• **Brief**
Your output should be the lines of the entries below, exactly, from the first one through the line that holds "## 2. The code".

━━━━━━━━━━
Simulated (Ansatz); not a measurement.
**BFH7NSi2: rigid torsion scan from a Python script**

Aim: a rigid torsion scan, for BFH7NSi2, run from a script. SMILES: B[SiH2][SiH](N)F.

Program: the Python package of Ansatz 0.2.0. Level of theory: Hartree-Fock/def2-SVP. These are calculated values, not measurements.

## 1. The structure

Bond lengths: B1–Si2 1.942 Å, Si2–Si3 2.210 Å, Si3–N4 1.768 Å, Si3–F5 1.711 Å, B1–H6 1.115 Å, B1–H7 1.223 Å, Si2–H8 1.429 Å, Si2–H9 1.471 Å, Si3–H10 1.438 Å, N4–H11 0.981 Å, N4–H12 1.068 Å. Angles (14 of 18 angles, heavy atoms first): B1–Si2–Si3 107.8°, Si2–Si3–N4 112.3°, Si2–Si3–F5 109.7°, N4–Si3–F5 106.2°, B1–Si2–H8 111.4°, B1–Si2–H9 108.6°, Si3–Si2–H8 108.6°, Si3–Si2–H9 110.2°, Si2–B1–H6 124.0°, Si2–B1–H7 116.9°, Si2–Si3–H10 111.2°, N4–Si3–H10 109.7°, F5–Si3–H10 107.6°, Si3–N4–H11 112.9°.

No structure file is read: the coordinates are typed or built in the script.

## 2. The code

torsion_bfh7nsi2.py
━━━━━━━━━━

• **Answer section**
Simulated (Ansatz); not a measurement.
**BFH7NSi2: rigid torsion scan from a Python script**

Aim: a rigid torsion scan, for BFH7NSi2, run from a script. SMILES: B[SiH2][SiH](N)F.

Program: the Python package of Ansatz 0.2.0. Level of theory: Hartree-Fock/def2-SVP. These are calculated values, not measurements.

## 1. The structure

Bond lengths: B1–Si2 1.942 Å, Si2–Si3 2.210 Å, Si3–N4 1.768 Å, Si3–F5 1.711 Å, B1–H6 1.115 Å, B1–H7 1.223 Å, Si2–H8 1.429 Å, Si2–H9 1.471 Å, Si3–H10 1.438 Å, N4–H11 0.981 Å, N4–H12 1.068 Å. Angles (14 of 18 angles, heavy atoms first): B1–Si2–Si3 107.8°, Si2–Si3–N4 112.3°, Si2–Si3–F5 109.7°, N4–Si3–F5 106.2°, B1–Si2–H8 111.4°, B1–Si2–H9 108.6°, Si3–Si2–H8 108.6°, Si3–Si2–H9 110.2°, Si2–B1–H6 124.0°, Si2–B1–H7 116.9°, Si2–Si3–H10 111.2°, N4–Si3–H10 109.7°, F5–Si3–H10 107.6°, Si3–N4–H11 112.9°.

No structure file is read: the coordinates are typed or built in the script.

## 2. The code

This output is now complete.